- **DATA SUPPLIED**:
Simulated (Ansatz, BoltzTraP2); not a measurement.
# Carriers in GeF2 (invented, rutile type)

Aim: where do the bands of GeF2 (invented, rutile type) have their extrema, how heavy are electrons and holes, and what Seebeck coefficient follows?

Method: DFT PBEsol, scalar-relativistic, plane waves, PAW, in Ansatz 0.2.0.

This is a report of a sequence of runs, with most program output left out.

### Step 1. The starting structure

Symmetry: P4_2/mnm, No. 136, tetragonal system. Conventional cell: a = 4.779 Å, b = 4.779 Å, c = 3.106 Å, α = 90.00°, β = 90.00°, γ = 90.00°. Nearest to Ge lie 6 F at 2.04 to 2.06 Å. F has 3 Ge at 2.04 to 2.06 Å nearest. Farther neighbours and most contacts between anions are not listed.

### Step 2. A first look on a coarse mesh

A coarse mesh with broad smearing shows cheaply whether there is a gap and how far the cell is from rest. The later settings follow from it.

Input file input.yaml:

- **WORK TASK**: Output the full listing exactly, please.

- **ANSWER AREA**:
Simulated (Ansatz, BoltzTraP2); not a measurement.
# Carriers in GeF2 (invented, rutile type)

Aim: where do the bands of GeF2 (invented, rutile type) have their extrema, how heavy are electrons and holes, and what Seebeck coefficient follows?

Method: DFT PBEsol, scalar-relativistic, plane waves, PAW, in Ansatz 0.2.0.

This is a report of a sequence of runs, with most program output left out.

### Step 1. The starting structure

Symmetry: P4_2/mnm, No. 136, tetragonal system. Conventional cell: a = 4.779 Å, b = 4.779 Å, c = 3.106 Å, α = 90.00°, β = 90.00°, γ = 90.00°. Nearest to Ge lie 6 F at 2.04 to 2.06 Å. F has 3 Ge at 2.04 to 2.06 Å nearest. Farther neighbours and most contacts between anions are not listed.

### Step 2. A first look on a coarse mesh

A coarse mesh with broad smearing shows cheaply whether there is a gap and how far the cell is from rest. The later settings follow from it.

Input file input.yaml:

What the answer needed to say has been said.